- Brief: Please restate verbatim the lines that open the listing below, ending with the line in which "SmZnPO (space group" occurs.

- Material shown:
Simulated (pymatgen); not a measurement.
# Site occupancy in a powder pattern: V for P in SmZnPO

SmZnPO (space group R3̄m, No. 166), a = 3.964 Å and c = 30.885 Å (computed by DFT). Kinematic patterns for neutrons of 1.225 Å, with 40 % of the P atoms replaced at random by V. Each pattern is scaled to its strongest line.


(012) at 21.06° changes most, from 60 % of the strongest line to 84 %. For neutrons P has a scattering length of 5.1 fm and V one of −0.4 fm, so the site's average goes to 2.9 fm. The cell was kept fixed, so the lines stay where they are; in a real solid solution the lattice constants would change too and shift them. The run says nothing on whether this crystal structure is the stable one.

- Task output:
Simulated (pymatgen); not a measurement.
# Site occupancy in a powder pattern: V for P in SmZnPO

SmZnPO (space group R3̄m, No. 166), a = 3.964 Å and c = 30.885 Å (computed by DFT). Kinematic patterns for neutrons of 1.225 Å, with 40 % of the P atoms replaced at random by V. Each pattern is scaled to its strongest line.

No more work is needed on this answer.